### [WORK TASK]
Give back, word for word, the lines in the listing below from the one holding "hypothetical Ti (diamond)" down to the one holding "Problem. Sketch the", both ends included.

### [LISTED ENTRIES]
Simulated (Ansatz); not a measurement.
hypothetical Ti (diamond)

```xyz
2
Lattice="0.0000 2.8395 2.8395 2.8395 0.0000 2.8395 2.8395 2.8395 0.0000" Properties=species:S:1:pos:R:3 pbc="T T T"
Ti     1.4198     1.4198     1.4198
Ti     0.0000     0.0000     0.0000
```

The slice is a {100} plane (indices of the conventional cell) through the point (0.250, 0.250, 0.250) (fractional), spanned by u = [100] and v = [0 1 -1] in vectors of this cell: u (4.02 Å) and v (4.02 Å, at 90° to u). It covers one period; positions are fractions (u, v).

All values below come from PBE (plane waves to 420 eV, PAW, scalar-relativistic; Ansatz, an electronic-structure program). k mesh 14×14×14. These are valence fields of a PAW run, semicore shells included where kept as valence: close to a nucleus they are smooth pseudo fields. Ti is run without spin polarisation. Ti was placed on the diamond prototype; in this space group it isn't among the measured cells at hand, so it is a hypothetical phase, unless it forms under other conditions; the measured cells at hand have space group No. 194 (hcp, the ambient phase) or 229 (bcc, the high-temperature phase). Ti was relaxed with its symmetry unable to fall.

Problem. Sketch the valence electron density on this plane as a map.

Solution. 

### [YOUR SOLUTION]
hypothetical Ti (diamond)

```xyz
2
Lattice="0.0000 2.8395 2.8395 2.8395 0.0000 2.8395 2.8395 2.8395 0.0000" Properties=species:S:1:pos:R:3 pbc="T T T"
Ti     1.4198     1.4198     1.4198
Ti     0.0000     0.0000     0.0000
```

The slice is a {100} plane (indices of the conventional cell) through the point (0.250, 0.250, 0.250) (fractional), spanned by u = [100] and v = [0 1 -1] in vectors of this cell: u (4.02 Å) and v (4.02 Å, at 90° to u). It covers one period; positions are fractions (u, v).

All values below come from PBE (plane waves to 420 eV, PAW, scalar-relativistic; Ansatz, an electronic-structure program). k mesh 14×14×14. These are valence fields of a PAW run, semicore shells included where kept as valence: close to a nucleus they are smooth pseudo fields. Ti is run without spin polarisation. Ti was placed on the diamond prototype; in this space group it isn't among the measured cells at hand, so it is a hypothetical phase, unless it forms under other conditions; the measured cells at hand have space group No. 194 (hcp, the ambient phase) or 229 (bcc, the high-temperature phase). Ti was relaxed with its symmetry unable to fall.

Problem. Sketch the valence electron density on this plane as a map.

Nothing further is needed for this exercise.